--
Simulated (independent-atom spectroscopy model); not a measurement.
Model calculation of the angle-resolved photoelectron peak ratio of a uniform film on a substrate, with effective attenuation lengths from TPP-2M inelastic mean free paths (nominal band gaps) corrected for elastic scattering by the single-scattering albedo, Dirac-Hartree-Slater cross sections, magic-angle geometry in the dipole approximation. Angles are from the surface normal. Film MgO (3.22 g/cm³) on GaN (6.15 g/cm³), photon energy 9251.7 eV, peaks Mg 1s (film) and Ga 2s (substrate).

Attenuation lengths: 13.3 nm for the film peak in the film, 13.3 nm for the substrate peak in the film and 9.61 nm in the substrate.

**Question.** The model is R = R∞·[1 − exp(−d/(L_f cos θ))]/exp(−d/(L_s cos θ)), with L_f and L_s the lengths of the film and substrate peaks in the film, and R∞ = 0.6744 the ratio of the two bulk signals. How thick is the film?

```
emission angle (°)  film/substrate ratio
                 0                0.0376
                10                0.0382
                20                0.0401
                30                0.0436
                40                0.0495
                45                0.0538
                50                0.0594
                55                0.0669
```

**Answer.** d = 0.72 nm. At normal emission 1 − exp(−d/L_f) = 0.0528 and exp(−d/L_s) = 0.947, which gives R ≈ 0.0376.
--

Work order:
The lines running from the start of the data through the one that contains "Attenuation lengths: 13.3" should be reproduced exactly, and only those.

Task output:
Simulated (independent-atom spectroscopy model); not a measurement.
Model calculation of the angle-resolved photoelectron peak ratio of a uniform film on a substrate, with effective attenuation lengths from TPP-2M inelastic mean free paths (nominal band gaps) corrected for elastic scattering by the single-scattering albedo, Dirac-Hartree-Slater cross sections, magic-angle geometry in the dipole approximation. Angles are from the surface normal. Film MgO (3.22 g/cm³) on GaN (6.15 g/cm³), photon energy 9251.7 eV, peaks Mg 1s (film) and Ga 2s (substrate).

Attenuation lengths: 13.3 nm for the film peak in the film, 13.3 nm for the substrate peak in the film and 9.61 nm in the substrate.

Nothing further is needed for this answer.